## Assignment
Will you write out all the entries below exactly?

=== Section Start ===
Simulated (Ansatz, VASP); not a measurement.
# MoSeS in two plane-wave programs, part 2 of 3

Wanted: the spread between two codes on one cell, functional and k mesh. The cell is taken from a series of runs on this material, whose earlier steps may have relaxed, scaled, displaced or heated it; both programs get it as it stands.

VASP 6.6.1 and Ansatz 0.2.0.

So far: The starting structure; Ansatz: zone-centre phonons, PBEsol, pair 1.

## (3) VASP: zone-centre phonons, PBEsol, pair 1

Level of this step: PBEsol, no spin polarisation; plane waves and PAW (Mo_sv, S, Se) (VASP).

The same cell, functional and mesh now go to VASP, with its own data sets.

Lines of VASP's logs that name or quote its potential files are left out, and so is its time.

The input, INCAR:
=== Section End ===

## Exercise solution
Simulated (Ansatz, VASP); not a measurement.
# MoSeS in two plane-wave programs, part 2 of 3

Wanted: the spread between two codes on one cell, functional and k mesh. The cell is taken from a series of runs on this material, whose earlier steps may have relaxed, scaled, displaced or heated it; both programs get it as it stands.

VASP 6.6.1 and Ansatz 0.2.0.

So far: The starting structure; Ansatz: zone-centre phonons, PBEsol, pair 1.

## (3) VASP: zone-centre phonons, PBEsol, pair 1

Level of this step: PBEsol, no spin polarisation; plane waves and PAW (Mo_sv, S, Se) (VASP).

The same cell, functional and mesh now go to VASP, with its own data sets.

Lines of VASP's logs that name or quote its potential files are left out, and so is its time.

The input, INCAR:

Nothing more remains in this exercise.